* _EXERCISE_
Reproduce the listing below precisely, leaving every line intact.

* _STUDY MATERIAL_
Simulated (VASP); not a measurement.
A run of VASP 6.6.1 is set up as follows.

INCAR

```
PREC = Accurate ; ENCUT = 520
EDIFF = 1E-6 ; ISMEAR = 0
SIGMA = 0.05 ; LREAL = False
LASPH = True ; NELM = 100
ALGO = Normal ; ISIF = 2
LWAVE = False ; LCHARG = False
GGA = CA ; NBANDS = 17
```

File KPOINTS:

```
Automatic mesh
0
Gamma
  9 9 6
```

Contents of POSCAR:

* _TASK ANSWER_
Simulated (VASP); not a measurement.
A run of VASP 6.6.1 is set up as follows.

INCAR

```
PREC = Accurate ; ENCUT = 520
EDIFF = 1E-6 ; ISMEAR = 0
SIGMA = 0.05 ; LREAL = False
LASPH = True ; NELM = 100
ALGO = Normal ; ISIF = 2
LWAVE = False ; LCHARG = False
GGA = CA ; NBANDS = 17
```

File KPOINTS:

```
Automatic mesh
0
Gamma
  9 9 6
```

Contents of POSCAR:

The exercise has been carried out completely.